Assigned task: Copying exactly, give the lines in the material below from the one with "6 | 15.04 |" to the one with "-10.4 | -4.73 |", ends included, and nothing besides.

Information provided:
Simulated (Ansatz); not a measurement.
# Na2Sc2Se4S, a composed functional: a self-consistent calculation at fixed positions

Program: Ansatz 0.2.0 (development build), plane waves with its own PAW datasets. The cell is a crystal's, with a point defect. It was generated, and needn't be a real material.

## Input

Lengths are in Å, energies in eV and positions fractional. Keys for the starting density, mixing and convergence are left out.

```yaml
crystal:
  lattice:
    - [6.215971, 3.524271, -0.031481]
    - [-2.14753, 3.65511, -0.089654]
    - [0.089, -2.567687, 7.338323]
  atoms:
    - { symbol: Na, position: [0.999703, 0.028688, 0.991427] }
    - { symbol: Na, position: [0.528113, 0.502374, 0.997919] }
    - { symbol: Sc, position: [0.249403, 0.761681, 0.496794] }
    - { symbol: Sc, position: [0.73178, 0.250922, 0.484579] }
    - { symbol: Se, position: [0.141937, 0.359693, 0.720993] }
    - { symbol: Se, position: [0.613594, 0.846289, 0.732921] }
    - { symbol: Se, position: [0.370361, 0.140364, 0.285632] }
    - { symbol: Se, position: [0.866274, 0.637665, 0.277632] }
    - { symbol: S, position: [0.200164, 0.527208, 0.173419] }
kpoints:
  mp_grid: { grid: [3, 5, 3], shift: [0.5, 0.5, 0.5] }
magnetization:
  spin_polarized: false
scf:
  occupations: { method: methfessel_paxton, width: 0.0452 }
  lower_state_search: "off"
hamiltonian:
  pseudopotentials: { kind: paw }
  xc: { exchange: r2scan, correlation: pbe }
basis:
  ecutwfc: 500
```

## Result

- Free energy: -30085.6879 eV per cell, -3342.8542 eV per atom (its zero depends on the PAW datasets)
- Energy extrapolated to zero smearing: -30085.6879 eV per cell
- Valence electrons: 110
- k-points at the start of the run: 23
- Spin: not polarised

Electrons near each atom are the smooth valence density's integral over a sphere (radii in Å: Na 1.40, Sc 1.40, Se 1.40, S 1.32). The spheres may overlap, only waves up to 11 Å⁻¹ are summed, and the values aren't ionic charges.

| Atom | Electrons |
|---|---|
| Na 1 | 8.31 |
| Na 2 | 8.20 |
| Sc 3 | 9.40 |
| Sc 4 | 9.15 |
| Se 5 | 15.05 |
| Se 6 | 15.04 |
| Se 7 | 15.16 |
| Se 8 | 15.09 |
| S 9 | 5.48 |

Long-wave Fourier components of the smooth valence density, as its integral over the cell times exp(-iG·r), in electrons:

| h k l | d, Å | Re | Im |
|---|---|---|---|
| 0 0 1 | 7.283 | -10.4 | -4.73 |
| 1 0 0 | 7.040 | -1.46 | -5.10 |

Task output:
| Se 6 | 15.04 |
| Se 7 | 15.16 |
| Se 8 | 15.09 |
| S 9 | 5.48 |

Long-wave Fourier components of the smooth valence density, as its integral over the cell times exp(-iG·r), in electrons:

| h k l | d, Å | Re | Im |
|---|---|---|---|
| 0 0 1 | 7.283 | -10.4 | -4.73 |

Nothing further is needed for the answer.